Repeat exactly, please, the opening lines of the data below, through and including the line where "### 1 The molecule" sits.

--*--

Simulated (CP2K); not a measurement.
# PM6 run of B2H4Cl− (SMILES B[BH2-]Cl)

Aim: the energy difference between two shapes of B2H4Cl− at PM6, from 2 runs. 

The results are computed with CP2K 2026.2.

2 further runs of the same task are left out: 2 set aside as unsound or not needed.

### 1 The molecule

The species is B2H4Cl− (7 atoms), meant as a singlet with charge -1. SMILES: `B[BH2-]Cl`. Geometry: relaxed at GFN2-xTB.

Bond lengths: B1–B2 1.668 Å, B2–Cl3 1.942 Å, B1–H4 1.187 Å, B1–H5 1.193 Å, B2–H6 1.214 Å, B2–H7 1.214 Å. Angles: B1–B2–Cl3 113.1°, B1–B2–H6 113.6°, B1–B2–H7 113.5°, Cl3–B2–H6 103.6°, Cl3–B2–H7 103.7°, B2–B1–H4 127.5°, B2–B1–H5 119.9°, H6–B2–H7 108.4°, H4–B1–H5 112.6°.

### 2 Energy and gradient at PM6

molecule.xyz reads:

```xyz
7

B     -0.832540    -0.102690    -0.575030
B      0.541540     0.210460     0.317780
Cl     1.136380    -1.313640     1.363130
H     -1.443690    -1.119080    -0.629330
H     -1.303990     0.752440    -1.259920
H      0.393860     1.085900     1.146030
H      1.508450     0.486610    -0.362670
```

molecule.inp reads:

--*--

■ **Your response**
Simulated (CP2K); not a measurement.
# PM6 run of B2H4Cl− (SMILES B[BH2-]Cl)

Aim: the energy difference between two shapes of B2H4Cl− at PM6, from 2 runs. 

The results are computed with CP2K 2026.2.

2 further runs of the same task are left out: 2 set aside as unsound or not needed.

### 1 The molecule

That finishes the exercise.